__WORK REQUEST__: Repeat the entries that follow from start to finish, keeping every character.

▬▬▬▬▬▬▬▬▬▬

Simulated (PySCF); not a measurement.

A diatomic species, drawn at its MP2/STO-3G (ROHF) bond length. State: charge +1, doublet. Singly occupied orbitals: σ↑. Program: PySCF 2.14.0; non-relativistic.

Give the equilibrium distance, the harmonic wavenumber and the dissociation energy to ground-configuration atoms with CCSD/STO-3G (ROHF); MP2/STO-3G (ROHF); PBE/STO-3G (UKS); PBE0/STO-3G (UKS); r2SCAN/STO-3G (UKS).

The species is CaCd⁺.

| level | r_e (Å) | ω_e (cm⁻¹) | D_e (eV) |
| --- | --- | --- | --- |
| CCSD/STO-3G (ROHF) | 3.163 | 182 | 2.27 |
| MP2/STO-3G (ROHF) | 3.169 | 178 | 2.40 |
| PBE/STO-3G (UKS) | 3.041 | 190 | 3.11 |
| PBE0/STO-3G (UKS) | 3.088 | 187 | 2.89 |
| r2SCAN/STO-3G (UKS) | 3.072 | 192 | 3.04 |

▬▬▬▬▬▬▬▬▬▬

__TASK OUTPUT__:
Simulated (PySCF); not a measurement.

A diatomic species, drawn at its MP2/STO-3G (ROHF) bond length. State: charge +1, doublet. Singly occupied orbitals: σ↑. Program: PySCF 2.14.0; non-relativistic.

Give the equilibrium distance, the harmonic wavenumber and the dissociation energy to ground-configuration atoms with CCSD/STO-3G (ROHF); MP2/STO-3G (ROHF); PBE/STO-3G (UKS); PBE0/STO-3G (UKS); r2SCAN/STO-3G (UKS).

The species is CaCd⁺.

| level | r_e (Å) | ω_e (cm⁻¹) | D_e (eV) |
| --- | --- | --- | --- |
| CCSD/STO-3G (ROHF) | 3.163 | 182 | 2.27 |
| MP2/STO-3G (ROHF) | 3.169 | 178 | 2.40 |
| PBE/STO-3G (UKS) | 3.041 | 190 | 3.11 |
| PBE0/STO-3G (UKS) | 3.088 | 187 | 2.89 |
| r2SCAN/STO-3G (UKS) | 3.072 | 192 | 3.04 |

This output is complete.